Content starts
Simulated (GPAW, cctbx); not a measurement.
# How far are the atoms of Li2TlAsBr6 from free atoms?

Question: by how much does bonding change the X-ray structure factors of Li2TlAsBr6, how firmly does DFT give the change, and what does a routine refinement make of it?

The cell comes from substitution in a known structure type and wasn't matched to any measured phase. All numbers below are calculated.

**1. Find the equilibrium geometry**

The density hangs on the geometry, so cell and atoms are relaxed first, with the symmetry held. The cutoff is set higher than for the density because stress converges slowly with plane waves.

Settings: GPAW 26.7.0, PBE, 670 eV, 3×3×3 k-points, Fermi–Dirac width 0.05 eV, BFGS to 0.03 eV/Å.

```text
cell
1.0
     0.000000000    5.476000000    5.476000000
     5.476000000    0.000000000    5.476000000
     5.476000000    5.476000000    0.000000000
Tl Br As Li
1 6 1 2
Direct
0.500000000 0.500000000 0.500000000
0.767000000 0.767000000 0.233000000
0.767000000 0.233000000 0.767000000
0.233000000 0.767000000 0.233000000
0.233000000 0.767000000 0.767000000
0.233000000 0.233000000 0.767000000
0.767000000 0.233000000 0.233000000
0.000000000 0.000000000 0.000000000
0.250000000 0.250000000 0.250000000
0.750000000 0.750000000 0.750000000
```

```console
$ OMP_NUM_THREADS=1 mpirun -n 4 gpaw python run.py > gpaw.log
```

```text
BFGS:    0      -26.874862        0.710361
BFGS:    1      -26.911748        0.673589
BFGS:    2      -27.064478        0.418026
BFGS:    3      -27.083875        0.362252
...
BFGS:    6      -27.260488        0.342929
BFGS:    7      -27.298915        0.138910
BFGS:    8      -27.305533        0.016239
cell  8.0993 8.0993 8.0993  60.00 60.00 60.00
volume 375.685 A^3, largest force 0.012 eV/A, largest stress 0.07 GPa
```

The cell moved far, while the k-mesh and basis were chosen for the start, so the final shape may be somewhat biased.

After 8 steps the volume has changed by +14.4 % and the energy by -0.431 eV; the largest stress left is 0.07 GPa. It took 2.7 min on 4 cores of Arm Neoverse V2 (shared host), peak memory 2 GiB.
Content ends

Quote exactly the first line of the entries and every line after it, stopping with the line that contains "# How far are".

Expected answer →
Simulated (GPAW, cctbx); not a measurement.
# How far are the atoms of Li2TlAsBr6 from free atoms?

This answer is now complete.